◆ REQUIREMENT
Everything from the first line below through the line with "Program: Ansatz 0.2.0" is to be transcribed exactly, and nothing past it.

◆ LISTED ENTRIES

☆ ☆ ☆

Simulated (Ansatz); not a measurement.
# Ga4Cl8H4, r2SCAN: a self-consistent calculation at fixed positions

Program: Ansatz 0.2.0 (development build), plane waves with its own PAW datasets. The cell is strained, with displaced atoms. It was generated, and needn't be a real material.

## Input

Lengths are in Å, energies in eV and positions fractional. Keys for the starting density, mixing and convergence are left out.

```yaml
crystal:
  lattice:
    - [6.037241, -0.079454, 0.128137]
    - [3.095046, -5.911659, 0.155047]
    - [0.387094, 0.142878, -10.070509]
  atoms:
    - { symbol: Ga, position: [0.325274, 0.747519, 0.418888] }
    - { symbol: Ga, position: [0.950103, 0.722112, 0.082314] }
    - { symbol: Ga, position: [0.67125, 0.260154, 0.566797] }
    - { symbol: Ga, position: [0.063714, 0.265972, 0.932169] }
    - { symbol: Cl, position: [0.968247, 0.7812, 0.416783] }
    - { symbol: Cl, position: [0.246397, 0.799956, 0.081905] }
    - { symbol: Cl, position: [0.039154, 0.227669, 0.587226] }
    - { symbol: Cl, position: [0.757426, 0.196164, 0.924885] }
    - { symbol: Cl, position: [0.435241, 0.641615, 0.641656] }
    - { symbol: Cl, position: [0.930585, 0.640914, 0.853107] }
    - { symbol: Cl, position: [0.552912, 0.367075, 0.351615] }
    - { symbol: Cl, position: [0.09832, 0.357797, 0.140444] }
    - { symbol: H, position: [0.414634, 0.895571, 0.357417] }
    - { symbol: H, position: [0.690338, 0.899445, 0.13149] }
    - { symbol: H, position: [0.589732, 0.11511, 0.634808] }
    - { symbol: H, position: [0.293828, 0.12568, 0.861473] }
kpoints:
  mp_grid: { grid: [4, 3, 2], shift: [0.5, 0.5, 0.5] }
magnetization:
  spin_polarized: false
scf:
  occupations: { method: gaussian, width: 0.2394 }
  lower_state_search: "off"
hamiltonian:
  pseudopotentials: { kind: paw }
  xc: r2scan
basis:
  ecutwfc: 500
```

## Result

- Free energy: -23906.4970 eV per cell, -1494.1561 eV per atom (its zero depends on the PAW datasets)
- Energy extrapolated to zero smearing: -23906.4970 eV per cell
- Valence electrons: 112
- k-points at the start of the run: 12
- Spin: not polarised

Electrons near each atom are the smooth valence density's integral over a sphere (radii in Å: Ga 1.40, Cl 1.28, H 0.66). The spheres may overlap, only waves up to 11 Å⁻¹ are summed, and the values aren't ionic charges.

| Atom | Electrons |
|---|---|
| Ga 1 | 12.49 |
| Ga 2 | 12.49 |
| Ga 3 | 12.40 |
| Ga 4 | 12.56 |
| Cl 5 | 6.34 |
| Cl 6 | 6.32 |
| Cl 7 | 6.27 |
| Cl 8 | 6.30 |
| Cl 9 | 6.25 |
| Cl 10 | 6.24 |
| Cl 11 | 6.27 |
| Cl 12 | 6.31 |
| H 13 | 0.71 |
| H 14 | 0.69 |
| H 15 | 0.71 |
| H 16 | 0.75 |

☆ ☆ ☆

◆ TASK ANSWER
Simulated (Ansatz); not a measurement.
# Ga4Cl8H4, r2SCAN: a self-consistent calculation at fixed positions

Program: Ansatz 0.2.0 (development build), plane waves with its own PAW datasets. The cell is strained, with displaced atoms. It was generated, and needn't be a real material.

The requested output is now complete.